THE DATA:
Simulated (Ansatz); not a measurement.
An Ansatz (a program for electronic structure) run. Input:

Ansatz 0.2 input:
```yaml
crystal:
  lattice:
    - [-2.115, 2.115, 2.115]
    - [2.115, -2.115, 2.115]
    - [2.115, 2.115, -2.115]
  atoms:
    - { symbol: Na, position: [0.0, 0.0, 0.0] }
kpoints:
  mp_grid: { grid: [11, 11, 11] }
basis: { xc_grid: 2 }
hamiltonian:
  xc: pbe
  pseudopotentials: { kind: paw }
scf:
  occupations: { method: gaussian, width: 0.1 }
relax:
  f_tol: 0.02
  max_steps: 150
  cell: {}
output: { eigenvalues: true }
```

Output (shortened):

REQUIRED ACTION:
The entries above, copied exactly, form the whole answer.

PROBLEM SOLUTION:
Simulated (Ansatz); not a measurement.
An Ansatz (a program for electronic structure) run. Input:

Ansatz 0.2 input:
```yaml
crystal:
  lattice:
    - [-2.115, 2.115, 2.115]
    - [2.115, -2.115, 2.115]
    - [2.115, 2.115, -2.115]
  atoms:
    - { symbol: Na, position: [0.0, 0.0, 0.0] }
kpoints:
  mp_grid: { grid: [11, 11, 11] }
basis: { xc_grid: 2 }
hamiltonian:
  xc: pbe
  pseudopotentials: { kind: paw }
scf:
  occupations: { method: gaussian, width: 0.1 }
relax:
  f_tol: 0.02
  max_steps: 150
  cell: {}
output: { eigenvalues: true }
```

Output (shortened):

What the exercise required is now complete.